Work instruction —
Please write out the data exactly, line by line.

Record set —
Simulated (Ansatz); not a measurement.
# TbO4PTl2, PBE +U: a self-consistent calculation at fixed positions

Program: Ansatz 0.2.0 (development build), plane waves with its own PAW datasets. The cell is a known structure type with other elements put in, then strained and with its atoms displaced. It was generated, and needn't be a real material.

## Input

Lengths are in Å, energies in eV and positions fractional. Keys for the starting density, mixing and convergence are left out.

Problem solution —
Simulated (Ansatz); not a measurement.
# TbO4PTl2, PBE +U: a self-consistent calculation at fixed positions

Program: Ansatz 0.2.0 (development build), plane waves with its own PAW datasets. The cell is a known structure type with other elements put in, then strained and with its atoms displaced. It was generated, and needn't be a real material.

## Input

Lengths are in Å, energies in eV and positions fractional. Keys for the starting density, mixing and convergence are left out.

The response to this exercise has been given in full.